REQUIRED ACTION: Below this sentence is a listing; return exactly its lines from the one with "- k-points at the start of the run: 50" to the one with "Electrons near each", both kept, and nothing more.

MATERIAL PROVIDED:
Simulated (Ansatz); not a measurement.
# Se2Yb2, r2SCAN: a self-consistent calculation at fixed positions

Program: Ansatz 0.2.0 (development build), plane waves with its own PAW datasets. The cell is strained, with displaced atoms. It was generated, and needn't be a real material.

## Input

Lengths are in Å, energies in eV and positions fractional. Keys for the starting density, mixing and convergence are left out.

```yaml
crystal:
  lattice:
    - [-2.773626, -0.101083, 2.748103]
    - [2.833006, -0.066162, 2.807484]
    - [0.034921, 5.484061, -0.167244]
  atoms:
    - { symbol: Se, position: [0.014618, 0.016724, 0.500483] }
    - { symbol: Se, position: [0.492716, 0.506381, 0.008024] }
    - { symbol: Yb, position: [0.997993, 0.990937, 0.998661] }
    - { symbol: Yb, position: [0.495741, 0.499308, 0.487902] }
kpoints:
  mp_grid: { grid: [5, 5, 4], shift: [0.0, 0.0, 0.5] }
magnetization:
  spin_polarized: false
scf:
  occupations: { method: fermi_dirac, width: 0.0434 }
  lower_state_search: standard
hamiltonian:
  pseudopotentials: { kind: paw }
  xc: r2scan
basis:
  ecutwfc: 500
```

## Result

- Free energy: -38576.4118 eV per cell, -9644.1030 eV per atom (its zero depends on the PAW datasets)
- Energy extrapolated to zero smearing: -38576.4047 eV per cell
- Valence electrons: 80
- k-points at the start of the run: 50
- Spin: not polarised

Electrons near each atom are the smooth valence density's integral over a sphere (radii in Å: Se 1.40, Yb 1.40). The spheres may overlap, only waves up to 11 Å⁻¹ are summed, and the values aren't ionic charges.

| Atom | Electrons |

EXERCISE RESULT:
- k-points at the start of the run: 50
- Spin: not polarised

Electrons near each atom are the smooth valence density's integral over a sphere (radii in Å: Se 1.40, Yb 1.40). The spheres may overlap, only waves up to 11 Å⁻¹ are summed, and the values aren't ionic charges.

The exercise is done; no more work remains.